## Activity:
Write out all of the records, keeping each one exactly as written.

··· Extracted entries ···

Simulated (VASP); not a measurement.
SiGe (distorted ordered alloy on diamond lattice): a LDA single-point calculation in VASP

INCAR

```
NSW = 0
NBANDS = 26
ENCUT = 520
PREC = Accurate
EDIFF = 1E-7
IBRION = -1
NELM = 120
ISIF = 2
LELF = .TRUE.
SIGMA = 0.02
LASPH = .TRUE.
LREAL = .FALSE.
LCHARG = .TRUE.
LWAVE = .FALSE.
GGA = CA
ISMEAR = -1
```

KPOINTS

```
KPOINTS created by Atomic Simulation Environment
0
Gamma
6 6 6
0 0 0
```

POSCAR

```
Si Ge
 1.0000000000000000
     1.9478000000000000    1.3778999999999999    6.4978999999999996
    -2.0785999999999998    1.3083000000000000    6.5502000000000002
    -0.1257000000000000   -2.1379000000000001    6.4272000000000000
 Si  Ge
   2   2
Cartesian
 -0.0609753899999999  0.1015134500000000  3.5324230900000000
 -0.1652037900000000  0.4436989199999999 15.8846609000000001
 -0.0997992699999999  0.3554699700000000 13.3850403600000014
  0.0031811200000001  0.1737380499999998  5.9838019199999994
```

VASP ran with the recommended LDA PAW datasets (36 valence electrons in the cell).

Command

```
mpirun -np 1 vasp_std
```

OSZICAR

···

## Written solution:
Simulated (VASP); not a measurement.
SiGe (distorted ordered alloy on diamond lattice): a LDA single-point calculation in VASP

INCAR

```
NSW = 0
NBANDS = 26
ENCUT = 520
PREC = Accurate
EDIFF = 1E-7
IBRION = -1
NELM = 120
ISIF = 2
LELF = .TRUE.
SIGMA = 0.02
LASPH = .TRUE.
LREAL = .FALSE.
LCHARG = .TRUE.
LWAVE = .FALSE.
GGA = CA
ISMEAR = -1
```

KPOINTS

```
KPOINTS created by Atomic Simulation Environment
0
Gamma
6 6 6
0 0 0
```

POSCAR

```
Si Ge
 1.0000000000000000
     1.9478000000000000    1.3778999999999999    6.4978999999999996
    -2.0785999999999998    1.3083000000000000    6.5502000000000002
    -0.1257000000000000   -2.1379000000000001    6.4272000000000000
 Si  Ge
   2   2
Cartesian
 -0.0609753899999999  0.1015134500000000  3.5324230900000000
 -0.1652037900000000  0.4436989199999999 15.8846609000000001
 -0.0997992699999999  0.3554699700000000 13.3850403600000014
  0.0031811200000001  0.1737380499999998  5.9838019199999994
```

VASP ran with the recommended LDA PAW datasets (36 valence electrons in the cell).

Command

```
mpirun -np 1 vasp_std
```

OSZICAR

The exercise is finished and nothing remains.